**Required action**
Please repeat the lines below, exactly and only, from the one that holds "in the cell)**" through the one that holds "Quick runs, as".

┌─ Data for review
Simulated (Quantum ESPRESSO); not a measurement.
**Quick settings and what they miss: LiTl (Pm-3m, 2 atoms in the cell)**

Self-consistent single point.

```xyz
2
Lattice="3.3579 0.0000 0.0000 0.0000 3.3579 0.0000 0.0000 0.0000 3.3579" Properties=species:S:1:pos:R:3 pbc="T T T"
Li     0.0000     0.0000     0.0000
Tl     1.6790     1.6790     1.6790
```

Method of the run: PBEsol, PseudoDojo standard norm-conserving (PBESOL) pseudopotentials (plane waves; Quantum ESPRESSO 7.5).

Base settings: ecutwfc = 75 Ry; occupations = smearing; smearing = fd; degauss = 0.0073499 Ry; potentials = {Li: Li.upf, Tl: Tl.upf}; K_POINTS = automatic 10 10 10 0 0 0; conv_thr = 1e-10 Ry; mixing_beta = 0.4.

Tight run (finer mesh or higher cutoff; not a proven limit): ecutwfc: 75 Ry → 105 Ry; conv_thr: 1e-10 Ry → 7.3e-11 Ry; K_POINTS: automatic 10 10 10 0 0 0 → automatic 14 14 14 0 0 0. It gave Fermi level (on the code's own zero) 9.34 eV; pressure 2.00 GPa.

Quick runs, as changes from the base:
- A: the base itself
└─

**Exercise response**
**Quick settings and what they miss: LiTl (Pm-3m, 2 atoms in the cell)**

Self-consistent single point.

```xyz
2
Lattice="3.3579 0.0000 0.0000 0.0000 3.3579 0.0000 0.0000 0.0000 3.3579" Properties=species:S:1:pos:R:3 pbc="T T T"
Li     0.0000     0.0000     0.0000
Tl     1.6790     1.6790     1.6790
```

Method of the run: PBEsol, PseudoDojo standard norm-conserving (PBESOL) pseudopotentials (plane waves; Quantum ESPRESSO 7.5).

Base settings: ecutwfc = 75 Ry; occupations = smearing; smearing = fd; degauss = 0.0073499 Ry; potentials = {Li: Li.upf, Tl: Tl.upf}; K_POINTS = automatic 10 10 10 0 0 0; conv_thr = 1e-10 Ry; mixing_beta = 0.4.

Tight run (finer mesh or higher cutoff; not a proven limit): ecutwfc: 75 Ry → 105 Ry; conv_thr: 1e-10 Ry → 7.3e-11 Ry; K_POINTS: automatic 10 10 10 0 0 0 → automatic 14 14 14 0 0 0. It gave Fermi level (on the code's own zero) 9.34 eV; pressure 2.00 GPa.

Quick runs, as changes from the base:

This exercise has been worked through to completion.